-- Action item --
Start at the top and transcribe every record through the final line exactly.

-- Supplied records --
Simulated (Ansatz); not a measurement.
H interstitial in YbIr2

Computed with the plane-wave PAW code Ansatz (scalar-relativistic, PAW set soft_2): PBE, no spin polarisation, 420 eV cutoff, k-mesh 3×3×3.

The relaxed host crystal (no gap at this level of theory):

-- Exercise answer --
Simulated (Ansatz); not a measurement.
H interstitial in YbIr2

Computed with the plane-wave PAW code Ansatz (scalar-relativistic, PAW set soft_2): PBE, no spin polarisation, 420 eV cutoff, k-mesh 3×3×3.

The relaxed host crystal (no gap at this level of theory):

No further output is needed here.